--- WORK TASK ---
Would you give the entries below again, precisely as they are written?

--- RECORDED INFORMATION ---
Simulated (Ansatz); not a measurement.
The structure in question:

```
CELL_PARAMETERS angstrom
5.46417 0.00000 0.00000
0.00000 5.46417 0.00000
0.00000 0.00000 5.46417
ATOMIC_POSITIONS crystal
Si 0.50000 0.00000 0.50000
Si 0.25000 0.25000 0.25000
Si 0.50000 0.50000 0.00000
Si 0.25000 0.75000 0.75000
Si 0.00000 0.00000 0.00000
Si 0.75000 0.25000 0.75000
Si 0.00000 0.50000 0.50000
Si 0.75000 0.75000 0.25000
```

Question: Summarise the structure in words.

--- PROBLEM SOLUTION ---
Simulated (Ansatz); not a measurement.
The structure in question:

```
CELL_PARAMETERS angstrom
5.46417 0.00000 0.00000
0.00000 5.46417 0.00000
0.00000 0.00000 5.46417
ATOMIC_POSITIONS crystal
Si 0.50000 0.00000 0.50000
Si 0.25000 0.25000 0.25000
Si 0.50000 0.50000 0.00000
Si 0.25000 0.75000 0.75000
Si 0.00000 0.00000 0.00000
Si 0.75000 0.25000 0.75000
Si 0.00000 0.50000 0.50000
Si 0.75000 0.75000 0.25000
```

Question: Summarise the structure in words.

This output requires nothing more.